* _Input data_:
--

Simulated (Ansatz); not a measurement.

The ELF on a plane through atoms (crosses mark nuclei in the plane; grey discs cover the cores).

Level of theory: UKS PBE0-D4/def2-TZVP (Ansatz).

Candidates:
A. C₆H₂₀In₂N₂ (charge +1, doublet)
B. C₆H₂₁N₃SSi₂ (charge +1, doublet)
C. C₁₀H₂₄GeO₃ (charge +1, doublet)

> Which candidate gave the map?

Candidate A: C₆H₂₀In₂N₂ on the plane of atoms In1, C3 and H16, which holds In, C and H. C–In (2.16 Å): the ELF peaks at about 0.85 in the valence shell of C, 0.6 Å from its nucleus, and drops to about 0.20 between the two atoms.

--

* _Exercise_: Reproduce each record shown above without altering a single word.

* _Exercise result_:
Simulated (Ansatz); not a measurement.

The ELF on a plane through atoms (crosses mark nuclei in the plane; grey discs cover the cores).

Level of theory: UKS PBE0-D4/def2-TZVP (Ansatz).

Candidates:
A. C₆H₂₀In₂N₂ (charge +1, doublet)
B. C₆H₂₁N₃SSi₂ (charge +1, doublet)
C. C₁₀H₂₄GeO₃ (charge +1, doublet)

> Which candidate gave the map?

Candidate A: C₆H₂₀In₂N₂ on the plane of atoms In1, C3 and H16, which holds In, C and H. C–In (2.16 Å): the ELF peaks at about 0.85 in the valence shell of C, 0.6 Å from its nucleus, and drops to about 0.20 between the two atoms.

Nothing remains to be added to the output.